- Work order
Exactly the lines from the beginning of the material to the line with "Problem. What did" are to be repeated, both ends included.

>>>>>

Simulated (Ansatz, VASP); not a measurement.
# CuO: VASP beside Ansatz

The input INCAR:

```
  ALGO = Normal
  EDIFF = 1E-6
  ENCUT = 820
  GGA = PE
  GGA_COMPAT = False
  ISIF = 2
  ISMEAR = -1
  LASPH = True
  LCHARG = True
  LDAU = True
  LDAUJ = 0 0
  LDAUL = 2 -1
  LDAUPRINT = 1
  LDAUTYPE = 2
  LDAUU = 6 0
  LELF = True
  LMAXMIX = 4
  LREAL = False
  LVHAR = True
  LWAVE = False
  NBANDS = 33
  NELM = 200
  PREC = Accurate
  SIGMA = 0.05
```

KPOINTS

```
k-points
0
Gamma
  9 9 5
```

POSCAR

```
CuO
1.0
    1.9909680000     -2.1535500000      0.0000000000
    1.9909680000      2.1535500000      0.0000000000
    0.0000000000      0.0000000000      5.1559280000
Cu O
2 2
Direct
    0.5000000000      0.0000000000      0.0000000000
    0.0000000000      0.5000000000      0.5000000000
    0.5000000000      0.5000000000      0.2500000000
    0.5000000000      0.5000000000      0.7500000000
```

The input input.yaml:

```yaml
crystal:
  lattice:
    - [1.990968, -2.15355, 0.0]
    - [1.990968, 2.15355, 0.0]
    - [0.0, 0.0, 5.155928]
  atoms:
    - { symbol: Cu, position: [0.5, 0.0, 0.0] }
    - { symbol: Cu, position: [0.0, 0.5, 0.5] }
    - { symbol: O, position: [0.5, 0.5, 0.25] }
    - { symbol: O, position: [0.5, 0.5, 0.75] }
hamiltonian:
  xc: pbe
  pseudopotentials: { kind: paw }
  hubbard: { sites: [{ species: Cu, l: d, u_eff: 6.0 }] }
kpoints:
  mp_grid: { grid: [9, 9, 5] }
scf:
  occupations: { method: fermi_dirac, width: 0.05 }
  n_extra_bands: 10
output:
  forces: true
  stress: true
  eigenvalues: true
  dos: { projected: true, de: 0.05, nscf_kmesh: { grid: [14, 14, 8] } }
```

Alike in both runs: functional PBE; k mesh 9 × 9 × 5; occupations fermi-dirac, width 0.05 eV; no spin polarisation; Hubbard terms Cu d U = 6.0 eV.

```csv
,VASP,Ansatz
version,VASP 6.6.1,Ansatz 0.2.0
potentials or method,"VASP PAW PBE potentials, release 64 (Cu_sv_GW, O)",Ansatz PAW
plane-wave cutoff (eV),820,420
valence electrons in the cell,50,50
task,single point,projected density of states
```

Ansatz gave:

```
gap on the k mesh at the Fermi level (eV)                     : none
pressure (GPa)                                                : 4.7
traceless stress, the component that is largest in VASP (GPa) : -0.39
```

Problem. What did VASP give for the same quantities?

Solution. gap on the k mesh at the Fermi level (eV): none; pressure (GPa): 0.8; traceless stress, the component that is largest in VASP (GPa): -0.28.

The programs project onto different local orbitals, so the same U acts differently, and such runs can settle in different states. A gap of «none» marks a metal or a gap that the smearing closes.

<<<<<

- Written solution
Simulated (Ansatz, VASP); not a measurement.
# CuO: VASP beside Ansatz

The input INCAR:

```
  ALGO = Normal
  EDIFF = 1E-6
  ENCUT = 820
  GGA = PE
  GGA_COMPAT = False
  ISIF = 2
  ISMEAR = -1
  LASPH = True
  LCHARG = True
  LDAU = True
  LDAUJ = 0 0
  LDAUL = 2 -1
  LDAUPRINT = 1
  LDAUTYPE = 2
  LDAUU = 6 0
  LELF = True
  LMAXMIX = 4
  LREAL = False
  LVHAR = True
  LWAVE = False
  NBANDS = 33
  NELM = 200
  PREC = Accurate
  SIGMA = 0.05
```

KPOINTS

```
k-points
0
Gamma
  9 9 5
```

POSCAR

```
CuO
1.0
    1.9909680000     -2.1535500000      0.0000000000
    1.9909680000      2.1535500000      0.0000000000
    0.0000000000      0.0000000000      5.1559280000
Cu O
2 2
Direct
    0.5000000000      0.0000000000      0.0000000000
    0.0000000000      0.5000000000      0.5000000000
    0.5000000000      0.5000000000      0.2500000000
    0.5000000000      0.5000000000      0.7500000000
```

The input input.yaml:

```yaml
crystal:
  lattice:
    - [1.990968, -2.15355, 0.0]
    - [1.990968, 2.15355, 0.0]
    - [0.0, 0.0, 5.155928]
  atoms:
    - { symbol: Cu, position: [0.5, 0.0, 0.0] }
    - { symbol: Cu, position: [0.0, 0.5, 0.5] }
    - { symbol: O, position: [0.5, 0.5, 0.25] }
    - { symbol: O, position: [0.5, 0.5, 0.75] }
hamiltonian:
  xc: pbe
  pseudopotentials: { kind: paw }
  hubbard: { sites: [{ species: Cu, l: d, u_eff: 6.0 }] }
kpoints:
  mp_grid: { grid: [9, 9, 5] }
scf:
  occupations: { method: fermi_dirac, width: 0.05 }
  n_extra_bands: 10
output:
  forces: true
  stress: true
  eigenvalues: true
  dos: { projected: true, de: 0.05, nscf_kmesh: { grid: [14, 14, 8] } }
```

Alike in both runs: functional PBE; k mesh 9 × 9 × 5; occupations fermi-dirac, width 0.05 eV; no spin polarisation; Hubbard terms Cu d U = 6.0 eV.

```csv
,VASP,Ansatz
version,VASP 6.6.1,Ansatz 0.2.0
potentials or method,"VASP PAW PBE potentials, release 64 (Cu_sv_GW, O)",Ansatz PAW
plane-wave cutoff (eV),820,420
valence electrons in the cell,50,50
task,single point,projected density of states
```

Ansatz gave:

```
gap on the k mesh at the Fermi level (eV)                     : none
pressure (GPa)                                                : 4.7
traceless stress, the component that is largest in VASP (GPa) : -0.39
```

Problem. What did VASP give for the same quantities?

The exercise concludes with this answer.